Content starts
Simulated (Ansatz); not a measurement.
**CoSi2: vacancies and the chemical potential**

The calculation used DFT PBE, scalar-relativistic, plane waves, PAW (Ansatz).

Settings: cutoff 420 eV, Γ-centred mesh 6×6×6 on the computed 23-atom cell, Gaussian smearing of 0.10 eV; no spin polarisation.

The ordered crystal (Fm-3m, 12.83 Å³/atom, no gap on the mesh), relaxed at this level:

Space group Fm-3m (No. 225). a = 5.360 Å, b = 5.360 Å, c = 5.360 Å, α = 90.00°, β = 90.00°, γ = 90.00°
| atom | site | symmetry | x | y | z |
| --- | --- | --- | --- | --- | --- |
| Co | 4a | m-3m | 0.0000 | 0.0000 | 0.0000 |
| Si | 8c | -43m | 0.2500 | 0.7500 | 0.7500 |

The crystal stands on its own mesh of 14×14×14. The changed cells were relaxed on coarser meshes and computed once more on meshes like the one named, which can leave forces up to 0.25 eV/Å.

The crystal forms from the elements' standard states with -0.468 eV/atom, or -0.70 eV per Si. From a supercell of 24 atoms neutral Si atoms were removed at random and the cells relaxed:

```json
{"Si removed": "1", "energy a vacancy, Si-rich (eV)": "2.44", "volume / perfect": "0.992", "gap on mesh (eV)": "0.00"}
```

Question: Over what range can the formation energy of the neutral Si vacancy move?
Content ends

-- Assigned task --
An exact transcription of all the entries is needed.

-- Solution --
Simulated (Ansatz); not a measurement.
**CoSi2: vacancies and the chemical potential**

The calculation used DFT PBE, scalar-relativistic, plane waves, PAW (Ansatz).

Settings: cutoff 420 eV, Γ-centred mesh 6×6×6 on the computed 23-atom cell, Gaussian smearing of 0.10 eV; no spin polarisation.

The ordered crystal (Fm-3m, 12.83 Å³/atom, no gap on the mesh), relaxed at this level:

Space group Fm-3m (No. 225). a = 5.360 Å, b = 5.360 Å, c = 5.360 Å, α = 90.00°, β = 90.00°, γ = 90.00°
| atom | site | symmetry | x | y | z |
| --- | --- | --- | --- | --- | --- |
| Co | 4a | m-3m | 0.0000 | 0.0000 | 0.0000 |
| Si | 8c | -43m | 0.2500 | 0.7500 | 0.7500 |

The crystal stands on its own mesh of 14×14×14. The changed cells were relaxed on coarser meshes and computed once more on meshes like the one named, which can leave forces up to 0.25 eV/Å.

The crystal forms from the elements' standard states with -0.468 eV/atom, or -0.70 eV per Si. From a supercell of 24 atoms neutral Si atoms were removed at random and the cells relaxed:

```json
{"Si removed": "1", "energy a vacancy, Si-rich (eV)": "2.44", "volume / perfect": "0.992", "gap on mesh (eV)": "0.00"}
```

Question: Over what range can the formation energy of the neutral Si vacancy move?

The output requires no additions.